### TASK ITEM
Please repeat only the stretch of records running from the first line through the line that contains "An Ansatz (a".

### RECORDS SHOWN ###

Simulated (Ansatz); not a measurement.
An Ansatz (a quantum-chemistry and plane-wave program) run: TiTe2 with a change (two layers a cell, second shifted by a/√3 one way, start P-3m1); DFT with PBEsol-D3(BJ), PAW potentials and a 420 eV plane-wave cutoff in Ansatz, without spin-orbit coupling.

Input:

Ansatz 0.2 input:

###

### REPLY
Simulated (Ansatz); not a measurement.
An Ansatz (a quantum-chemistry and plane-wave program) run: TiTe2 with a change (two layers a cell, second shifted by a/√3 one way, start P-3m1); DFT with PBEsol-D3(BJ), PAW potentials and a 420 eV plane-wave cutoff in Ansatz, without spin-orbit coupling.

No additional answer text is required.